# Brief:
Reproduce all of the data exactly, with no line skipped.

# Information given:
-- -- --

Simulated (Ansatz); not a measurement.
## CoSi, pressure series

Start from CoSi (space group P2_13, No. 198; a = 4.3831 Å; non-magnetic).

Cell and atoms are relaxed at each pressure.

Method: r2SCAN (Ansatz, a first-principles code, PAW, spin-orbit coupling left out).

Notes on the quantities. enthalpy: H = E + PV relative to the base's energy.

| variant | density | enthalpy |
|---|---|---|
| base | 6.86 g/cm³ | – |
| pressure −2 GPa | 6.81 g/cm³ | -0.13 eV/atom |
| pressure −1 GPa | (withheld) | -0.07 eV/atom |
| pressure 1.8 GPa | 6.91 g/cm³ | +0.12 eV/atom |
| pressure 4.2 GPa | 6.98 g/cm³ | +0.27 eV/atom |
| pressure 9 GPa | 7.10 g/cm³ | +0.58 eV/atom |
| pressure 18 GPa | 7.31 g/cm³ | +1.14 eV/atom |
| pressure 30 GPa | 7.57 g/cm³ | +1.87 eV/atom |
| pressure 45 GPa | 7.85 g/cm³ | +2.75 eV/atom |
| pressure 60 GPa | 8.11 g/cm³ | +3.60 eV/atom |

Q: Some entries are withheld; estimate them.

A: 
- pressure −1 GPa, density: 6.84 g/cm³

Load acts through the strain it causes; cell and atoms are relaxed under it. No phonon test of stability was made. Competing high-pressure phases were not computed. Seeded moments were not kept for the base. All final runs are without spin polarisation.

-- -- --

# Expected answer:
Simulated (Ansatz); not a measurement.
## CoSi, pressure series

Start from CoSi (space group P2_13, No. 198; a = 4.3831 Å; non-magnetic).

Cell and atoms are relaxed at each pressure.

Method: r2SCAN (Ansatz, a first-principles code, PAW, spin-orbit coupling left out).

Notes on the quantities. enthalpy: H = E + PV relative to the base's energy.

| variant | density | enthalpy |
|---|---|---|
| base | 6.86 g/cm³ | – |
| pressure −2 GPa | 6.81 g/cm³ | -0.13 eV/atom |
| pressure −1 GPa | (withheld) | -0.07 eV/atom |
| pressure 1.8 GPa | 6.91 g/cm³ | +0.12 eV/atom |
| pressure 4.2 GPa | 6.98 g/cm³ | +0.27 eV/atom |
| pressure 9 GPa | 7.10 g/cm³ | +0.58 eV/atom |
| pressure 18 GPa | 7.31 g/cm³ | +1.14 eV/atom |
| pressure 30 GPa | 7.57 g/cm³ | +1.87 eV/atom |
| pressure 45 GPa | 7.85 g/cm³ | +2.75 eV/atom |
| pressure 60 GPa | 8.11 g/cm³ | +3.60 eV/atom |

Q: Some entries are withheld; estimate them.

A: 
- pressure −1 GPa, density: 6.84 g/cm³

Load acts through the strain it causes; cell and atoms are relaxed under it. No phonon test of stability was made. Competing high-pressure phases were not computed. Seeded moments were not kept for the base. All final runs are without spin polarisation.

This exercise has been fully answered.